▶ Requirement: Output every line of the material exactly.

▶ Data records:
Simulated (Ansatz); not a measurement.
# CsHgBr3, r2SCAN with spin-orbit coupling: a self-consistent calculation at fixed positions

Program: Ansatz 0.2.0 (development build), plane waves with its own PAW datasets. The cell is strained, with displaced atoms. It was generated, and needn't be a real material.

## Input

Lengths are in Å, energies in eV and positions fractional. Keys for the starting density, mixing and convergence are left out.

▶ Task solution:
Simulated (Ansatz); not a measurement.
# CsHgBr3, r2SCAN with spin-orbit coupling: a self-consistent calculation at fixed positions

Program: Ansatz 0.2.0 (development build), plane waves with its own PAW datasets. The cell is strained, with displaced atoms. It was generated, and needn't be a real material.

## Input

Lengths are in Å, energies in eV and positions fractional. Keys for the starting density, mixing and convergence are left out.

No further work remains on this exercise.